DATA TO EXAMINE:
⁂
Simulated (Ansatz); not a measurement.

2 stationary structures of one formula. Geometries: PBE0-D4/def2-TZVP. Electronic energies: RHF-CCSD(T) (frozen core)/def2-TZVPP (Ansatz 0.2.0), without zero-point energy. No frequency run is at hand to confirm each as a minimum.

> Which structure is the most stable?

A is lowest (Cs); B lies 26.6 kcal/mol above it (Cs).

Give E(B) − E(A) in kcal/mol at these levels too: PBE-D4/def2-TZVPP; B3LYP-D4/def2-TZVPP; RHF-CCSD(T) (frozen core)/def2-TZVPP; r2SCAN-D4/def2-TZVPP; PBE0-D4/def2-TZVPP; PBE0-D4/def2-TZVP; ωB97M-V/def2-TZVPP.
⁂

As the answer, set down only the lines from the data above between the one holding "the most stable?" and the one holding "A is lowest", inclusive, exactly as they read.

EXERCISE RESPONSE:
> Which structure is the most stable?

A is lowest (Cs); B lies 26.6 kcal/mol above it (Cs).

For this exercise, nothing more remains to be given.